▶ Data excerpts
▬▬▬▬▬▬▬▬▬▬

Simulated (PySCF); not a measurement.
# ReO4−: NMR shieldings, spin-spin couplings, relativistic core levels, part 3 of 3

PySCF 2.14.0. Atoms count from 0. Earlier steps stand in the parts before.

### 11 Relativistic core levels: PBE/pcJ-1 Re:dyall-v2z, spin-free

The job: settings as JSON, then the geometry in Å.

▬▬▬▬▬▬▬▬▬▬

▶ Action item
Print the entries exactly. Include every one.

▶ Response box
Simulated (PySCF); not a measurement.
# ReO4−: NMR shieldings, spin-spin couplings, relativistic core levels, part 3 of 3

PySCF 2.14.0. Atoms count from 0. Earlier steps stand in the parts before.

### 11 Relativistic core levels: PBE/pcJ-1 Re:dyall-v2z, spin-free

The job: settings as JSON, then the geometry in Å.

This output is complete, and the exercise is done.